§ **Record extracts**
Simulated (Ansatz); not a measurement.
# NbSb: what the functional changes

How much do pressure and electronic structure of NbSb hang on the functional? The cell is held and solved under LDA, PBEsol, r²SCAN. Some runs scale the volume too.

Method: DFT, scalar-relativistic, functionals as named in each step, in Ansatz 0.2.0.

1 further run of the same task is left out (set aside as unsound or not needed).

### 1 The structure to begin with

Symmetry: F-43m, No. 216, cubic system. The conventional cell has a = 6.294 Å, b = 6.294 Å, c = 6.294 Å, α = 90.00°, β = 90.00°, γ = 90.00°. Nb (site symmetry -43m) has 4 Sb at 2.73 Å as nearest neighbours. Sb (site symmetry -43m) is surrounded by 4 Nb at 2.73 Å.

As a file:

§ **Work order**
Nothing but an exact reproduction of the entries is wanted.

§ **Exercise solution**
Simulated (Ansatz); not a measurement.
# NbSb: what the functional changes

How much do pressure and electronic structure of NbSb hang on the functional? The cell is held and solved under LDA, PBEsol, r²SCAN. Some runs scale the volume too.

Method: DFT, scalar-relativistic, functionals as named in each step, in Ansatz 0.2.0.

1 further run of the same task is left out (set aside as unsound or not needed).

### 1 The structure to begin with

Symmetry: F-43m, No. 216, cubic system. The conventional cell has a = 6.294 Å, b = 6.294 Å, c = 6.294 Å, α = 90.00°, β = 90.00°, γ = 90.00°. Nb (site symmetry -43m) has 4 Sb at 2.73 Å as nearest neighbours. Sb (site symmetry -43m) is surrounded by 4 Nb at 2.73 Å.

As a file:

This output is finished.